» **Brief**
An exact copy of every record below is what's needed here.

=== Entries supplied ===

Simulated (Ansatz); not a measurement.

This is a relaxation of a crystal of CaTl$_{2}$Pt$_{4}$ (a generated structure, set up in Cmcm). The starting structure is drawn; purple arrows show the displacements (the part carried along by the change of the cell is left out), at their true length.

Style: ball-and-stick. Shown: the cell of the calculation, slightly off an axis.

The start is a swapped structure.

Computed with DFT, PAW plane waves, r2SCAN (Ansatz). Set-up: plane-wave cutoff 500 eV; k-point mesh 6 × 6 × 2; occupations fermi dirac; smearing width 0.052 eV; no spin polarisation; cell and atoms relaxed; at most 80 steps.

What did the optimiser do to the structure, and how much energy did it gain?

===

» **Task answer**
Simulated (Ansatz); not a measurement.

This is a relaxation of a crystal of CaTl$_{2}$Pt$_{4}$ (a generated structure, set up in Cmcm). The starting structure is drawn; purple arrows show the displacements (the part carried along by the change of the cell is left out), at their true length.

Style: ball-and-stick. Shown: the cell of the calculation, slightly off an axis.

The start is a swapped structure.

Computed with DFT, PAW plane waves, r2SCAN (Ansatz). Set-up: plane-wave cutoff 500 eV; k-point mesh 6 × 6 × 2; occupations fermi dirac; smearing width 0.052 eV; no spin polarisation; cell and atoms relaxed; at most 80 steps.

What did the optimiser do to the structure, and how much energy did it gain?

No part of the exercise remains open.